+++

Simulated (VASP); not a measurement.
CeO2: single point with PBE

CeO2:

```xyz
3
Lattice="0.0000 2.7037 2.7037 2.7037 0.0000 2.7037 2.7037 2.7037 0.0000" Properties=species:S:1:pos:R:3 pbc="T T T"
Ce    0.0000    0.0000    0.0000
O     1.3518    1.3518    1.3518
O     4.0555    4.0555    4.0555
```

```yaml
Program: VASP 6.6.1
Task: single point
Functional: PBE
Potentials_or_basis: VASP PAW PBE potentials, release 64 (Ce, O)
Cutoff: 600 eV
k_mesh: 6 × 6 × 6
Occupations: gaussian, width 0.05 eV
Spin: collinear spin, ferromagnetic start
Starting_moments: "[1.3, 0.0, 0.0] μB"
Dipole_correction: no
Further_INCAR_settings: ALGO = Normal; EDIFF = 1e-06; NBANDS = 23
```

+++

I'd like every record written out exactly as given.

Simulated (VASP); not a measurement.
CeO2: single point with PBE

CeO2:

```xyz
3
Lattice="0.0000 2.7037 2.7037 2.7037 0.0000 2.7037 2.7037 2.7037 0.0000" Properties=species:S:1:pos:R:3 pbc="T T T"
Ce    0.0000    0.0000    0.0000
O     1.3518    1.3518    1.3518
O     4.0555    4.0555    4.0555
```

```yaml
Program: VASP 6.6.1
Task: single point
Functional: PBE
Potentials_or_basis: VASP PAW PBE potentials, release 64 (Ce, O)
Cutoff: 600 eV
k_mesh: 6 × 6 × 6
Occupations: gaussian, width 0.05 eV
Spin: collinear spin, ferromagnetic start
Starting_moments: "[1.3, 0.0, 0.0] μB"
Dipole_correction: no
Further_INCAR_settings: ALGO = Normal; EDIFF = 1e-06; NBANDS = 23
```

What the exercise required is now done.